- Work request: From the first line of the data below, repeat each line exactly until you reach the line with "Å, 14.19 Å³/atom."; include that line too.

- Information provided:
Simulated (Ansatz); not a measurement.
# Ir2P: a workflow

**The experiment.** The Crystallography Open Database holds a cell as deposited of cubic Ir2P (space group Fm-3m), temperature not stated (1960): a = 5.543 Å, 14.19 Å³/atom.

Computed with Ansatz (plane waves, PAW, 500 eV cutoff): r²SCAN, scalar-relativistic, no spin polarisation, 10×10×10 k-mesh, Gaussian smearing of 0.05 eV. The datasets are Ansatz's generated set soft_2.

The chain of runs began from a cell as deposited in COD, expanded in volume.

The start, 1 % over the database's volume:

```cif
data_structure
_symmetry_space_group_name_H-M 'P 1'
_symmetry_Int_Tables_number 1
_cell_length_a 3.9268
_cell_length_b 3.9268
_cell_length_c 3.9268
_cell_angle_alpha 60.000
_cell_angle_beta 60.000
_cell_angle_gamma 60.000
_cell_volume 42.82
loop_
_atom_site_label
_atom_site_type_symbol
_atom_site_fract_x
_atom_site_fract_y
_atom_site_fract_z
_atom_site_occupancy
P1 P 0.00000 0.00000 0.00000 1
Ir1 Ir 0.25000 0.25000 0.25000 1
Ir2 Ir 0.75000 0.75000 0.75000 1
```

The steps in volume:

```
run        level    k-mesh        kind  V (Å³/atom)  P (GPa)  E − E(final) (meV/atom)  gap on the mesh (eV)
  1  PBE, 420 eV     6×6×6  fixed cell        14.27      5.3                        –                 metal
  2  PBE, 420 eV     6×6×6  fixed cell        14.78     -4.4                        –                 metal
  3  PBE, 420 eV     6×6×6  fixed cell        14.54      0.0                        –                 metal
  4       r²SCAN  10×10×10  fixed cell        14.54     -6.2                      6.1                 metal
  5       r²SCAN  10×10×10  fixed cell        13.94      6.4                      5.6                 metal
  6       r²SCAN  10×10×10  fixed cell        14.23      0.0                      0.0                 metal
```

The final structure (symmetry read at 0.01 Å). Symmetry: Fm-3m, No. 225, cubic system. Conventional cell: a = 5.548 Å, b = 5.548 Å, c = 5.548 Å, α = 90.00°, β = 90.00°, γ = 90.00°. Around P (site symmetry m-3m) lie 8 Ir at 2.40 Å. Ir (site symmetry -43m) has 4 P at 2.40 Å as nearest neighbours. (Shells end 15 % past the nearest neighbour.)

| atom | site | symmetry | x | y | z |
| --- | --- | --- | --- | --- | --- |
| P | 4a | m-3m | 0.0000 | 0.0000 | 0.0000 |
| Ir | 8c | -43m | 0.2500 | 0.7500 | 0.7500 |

- Your solution:
Simulated (Ansatz); not a measurement.
# Ir2P: a workflow

**The experiment.** The Crystallography Open Database holds a cell as deposited of cubic Ir2P (space group Fm-3m), temperature not stated (1960): a = 5.543 Å, 14.19 Å³/atom.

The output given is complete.